ACTIVITY:
Would you copy out the whole listing exactly as given?

PROVIDED RECORDS:
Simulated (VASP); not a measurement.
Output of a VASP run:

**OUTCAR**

TASK ANSWER:
Simulated (VASP); not a measurement.
Output of a VASP run:

**OUTCAR**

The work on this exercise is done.